Action item: Each entry below must appear in the output exactly as written.

The data:
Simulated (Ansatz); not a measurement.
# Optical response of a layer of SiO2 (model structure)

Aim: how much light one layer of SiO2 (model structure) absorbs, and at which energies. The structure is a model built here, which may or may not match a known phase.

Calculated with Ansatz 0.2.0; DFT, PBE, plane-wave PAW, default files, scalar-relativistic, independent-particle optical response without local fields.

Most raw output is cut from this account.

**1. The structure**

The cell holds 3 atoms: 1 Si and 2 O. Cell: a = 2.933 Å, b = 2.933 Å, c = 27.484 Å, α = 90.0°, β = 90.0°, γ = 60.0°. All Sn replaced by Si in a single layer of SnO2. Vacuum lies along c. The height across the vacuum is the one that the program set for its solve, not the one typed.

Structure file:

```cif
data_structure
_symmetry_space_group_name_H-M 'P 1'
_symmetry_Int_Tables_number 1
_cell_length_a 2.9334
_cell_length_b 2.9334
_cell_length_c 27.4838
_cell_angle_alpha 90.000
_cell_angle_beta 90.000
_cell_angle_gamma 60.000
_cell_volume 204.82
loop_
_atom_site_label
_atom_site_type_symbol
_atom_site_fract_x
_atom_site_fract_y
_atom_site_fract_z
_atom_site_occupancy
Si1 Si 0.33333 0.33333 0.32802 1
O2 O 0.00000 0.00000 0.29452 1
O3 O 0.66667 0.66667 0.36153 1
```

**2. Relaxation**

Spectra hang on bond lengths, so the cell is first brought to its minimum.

Task result:
Simulated (Ansatz); not a measurement.
# Optical response of a layer of SiO2 (model structure)

Aim: how much light one layer of SiO2 (model structure) absorbs, and at which energies. The structure is a model built here, which may or may not match a known phase.

Calculated with Ansatz 0.2.0; DFT, PBE, plane-wave PAW, default files, scalar-relativistic, independent-particle optical response without local fields.

Most raw output is cut from this account.

**1. The structure**

The cell holds 3 atoms: 1 Si and 2 O. Cell: a = 2.933 Å, b = 2.933 Å, c = 27.484 Å, α = 90.0°, β = 90.0°, γ = 60.0°. All Sn replaced by Si in a single layer of SnO2. Vacuum lies along c. The height across the vacuum is the one that the program set for its solve, not the one typed.

Structure file:

```cif
data_structure
_symmetry_space_group_name_H-M 'P 1'
_symmetry_Int_Tables_number 1
_cell_length_a 2.9334
_cell_length_b 2.9334
_cell_length_c 27.4838
_cell_angle_alpha 90.000
_cell_angle_beta 90.000
_cell_angle_gamma 60.000
_cell_volume 204.82
loop_
_atom_site_label
_atom_site_type_symbol
_atom_site_fract_x
_atom_site_fract_y
_atom_site_fract_z
_atom_site_occupancy
Si1 Si 0.33333 0.33333 0.32802 1
O2 O 0.00000 0.00000 0.29452 1
O3 O 0.66667 0.66667 0.36153 1
```

**2. Relaxation**

Spectra hang on bond lengths, so the cell is first brought to its minimum.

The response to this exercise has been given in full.